When you print the material, keep every line identical to the original.

▸ **Records supplied**:
----------

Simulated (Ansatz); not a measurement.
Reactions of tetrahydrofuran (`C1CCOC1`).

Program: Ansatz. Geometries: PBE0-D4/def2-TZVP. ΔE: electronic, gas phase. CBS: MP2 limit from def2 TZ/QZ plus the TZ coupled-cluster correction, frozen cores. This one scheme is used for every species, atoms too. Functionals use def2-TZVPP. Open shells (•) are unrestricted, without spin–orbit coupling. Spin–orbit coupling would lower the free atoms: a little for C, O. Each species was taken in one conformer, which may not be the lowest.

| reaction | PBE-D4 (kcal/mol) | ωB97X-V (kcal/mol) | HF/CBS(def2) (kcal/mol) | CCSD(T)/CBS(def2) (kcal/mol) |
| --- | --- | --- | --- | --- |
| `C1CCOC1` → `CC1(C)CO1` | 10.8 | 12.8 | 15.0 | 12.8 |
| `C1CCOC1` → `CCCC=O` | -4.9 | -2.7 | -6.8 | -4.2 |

----------

▸ **Exercise result**:
Simulated (Ansatz); not a measurement.
Reactions of tetrahydrofuran (`C1CCOC1`).

Program: Ansatz. Geometries: PBE0-D4/def2-TZVP. ΔE: electronic, gas phase. CBS: MP2 limit from def2 TZ/QZ plus the TZ coupled-cluster correction, frozen cores. This one scheme is used for every species, atoms too. Functionals use def2-TZVPP. Open shells (•) are unrestricted, without spin–orbit coupling. Spin–orbit coupling would lower the free atoms: a little for C, O. Each species was taken in one conformer, which may not be the lowest.

| reaction | PBE-D4 (kcal/mol) | ωB97X-V (kcal/mol) | HF/CBS(def2) (kcal/mol) | CCSD(T)/CBS(def2) (kcal/mol) |
| --- | --- | --- | --- | --- |
| `C1CCOC1` → `CC1(C)CO1` | 10.8 | 12.8 | 15.0 | 12.8 |
| `C1CCOC1` → `CCCC=O` | -4.9 | -2.7 | -6.8 | -4.2 |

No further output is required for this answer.